* **DATA SUPPLIED**
▶

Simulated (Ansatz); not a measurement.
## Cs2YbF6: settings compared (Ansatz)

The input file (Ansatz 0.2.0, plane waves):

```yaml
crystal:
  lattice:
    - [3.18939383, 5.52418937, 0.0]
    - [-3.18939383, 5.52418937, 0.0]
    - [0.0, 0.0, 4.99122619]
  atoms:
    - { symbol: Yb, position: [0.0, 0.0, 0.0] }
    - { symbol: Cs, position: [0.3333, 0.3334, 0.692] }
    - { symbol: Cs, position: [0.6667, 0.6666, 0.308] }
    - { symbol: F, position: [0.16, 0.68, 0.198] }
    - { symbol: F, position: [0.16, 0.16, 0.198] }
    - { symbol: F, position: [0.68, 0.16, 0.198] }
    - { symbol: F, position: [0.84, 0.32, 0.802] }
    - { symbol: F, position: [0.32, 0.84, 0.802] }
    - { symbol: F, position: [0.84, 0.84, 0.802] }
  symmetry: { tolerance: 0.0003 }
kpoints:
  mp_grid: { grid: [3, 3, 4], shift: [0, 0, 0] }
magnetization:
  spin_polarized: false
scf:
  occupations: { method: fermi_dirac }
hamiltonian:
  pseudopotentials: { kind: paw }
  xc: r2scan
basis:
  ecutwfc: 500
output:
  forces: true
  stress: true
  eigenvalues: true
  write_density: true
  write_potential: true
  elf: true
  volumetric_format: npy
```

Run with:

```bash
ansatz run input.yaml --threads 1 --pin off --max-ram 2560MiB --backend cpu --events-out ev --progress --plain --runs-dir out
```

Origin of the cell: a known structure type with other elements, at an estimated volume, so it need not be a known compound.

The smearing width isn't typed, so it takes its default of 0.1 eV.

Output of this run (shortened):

◀

Starting at the line above that contains "The input file", write out each line exactly until the line that contains "The smearing width" has been written, and stop there.

The input file (Ansatz 0.2.0, plane waves):

```yaml
crystal:
  lattice:
    - [3.18939383, 5.52418937, 0.0]
    - [-3.18939383, 5.52418937, 0.0]
    - [0.0, 0.0, 4.99122619]
  atoms:
    - { symbol: Yb, position: [0.0, 0.0, 0.0] }
    - { symbol: Cs, position: [0.3333, 0.3334, 0.692] }
    - { symbol: Cs, position: [0.6667, 0.6666, 0.308] }
    - { symbol: F, position: [0.16, 0.68, 0.198] }
    - { symbol: F, position: [0.16, 0.16, 0.198] }
    - { symbol: F, position: [0.68, 0.16, 0.198] }
    - { symbol: F, position: [0.84, 0.32, 0.802] }
    - { symbol: F, position: [0.32, 0.84, 0.802] }
    - { symbol: F, position: [0.84, 0.84, 0.802] }
  symmetry: { tolerance: 0.0003 }
kpoints:
  mp_grid: { grid: [3, 3, 4], shift: [0, 0, 0] }
magnetization:
  spin_polarized: false
scf:
  occupations: { method: fermi_dirac }
hamiltonian:
  pseudopotentials: { kind: paw }
  xc: r2scan
basis:
  ecutwfc: 500
output:
  forces: true
  stress: true
  eigenvalues: true
  write_density: true
  write_potential: true
  elf: true
  volumetric_format: npy
```

Run with:

```bash
ansatz run input.yaml --threads 1 --pin off --max-ram 2560MiB --backend cpu --events-out ev --progress --plain --runs-dir out
```

Origin of the cell: a known structure type with other elements, at an estimated volume, so it need not be a known compound.

The smearing width isn't typed, so it takes its default of 0.1 eV.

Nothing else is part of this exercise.